### DATASET EXTRACT ###

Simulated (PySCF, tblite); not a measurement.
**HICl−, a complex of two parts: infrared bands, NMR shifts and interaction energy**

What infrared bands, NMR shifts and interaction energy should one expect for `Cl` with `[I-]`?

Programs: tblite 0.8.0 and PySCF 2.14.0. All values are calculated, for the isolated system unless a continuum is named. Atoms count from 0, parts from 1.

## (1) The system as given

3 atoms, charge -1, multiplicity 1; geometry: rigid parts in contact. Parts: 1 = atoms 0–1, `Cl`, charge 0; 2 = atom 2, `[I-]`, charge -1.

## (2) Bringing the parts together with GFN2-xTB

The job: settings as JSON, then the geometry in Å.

###

Every entry above must appear again in the reply, exactly as it stands.

▶ TASK RESPONSE:
Simulated (PySCF, tblite); not a measurement.
**HICl−, a complex of two parts: infrared bands, NMR shifts and interaction energy**

What infrared bands, NMR shifts and interaction energy should one expect for `Cl` with `[I-]`?

Programs: tblite 0.8.0 and PySCF 2.14.0. All values are calculated, for the isolated system unless a continuum is named. Atoms count from 0, parts from 1.

## (1) The system as given

3 atoms, charge -1, multiplicity 1; geometry: rigid parts in contact. Parts: 1 = atoms 0–1, `Cl`, charge 0; 2 = atom 2, `[I-]`, charge -1.

## (2) Bringing the parts together with GFN2-xTB

The job: settings as JSON, then the geometry in Å.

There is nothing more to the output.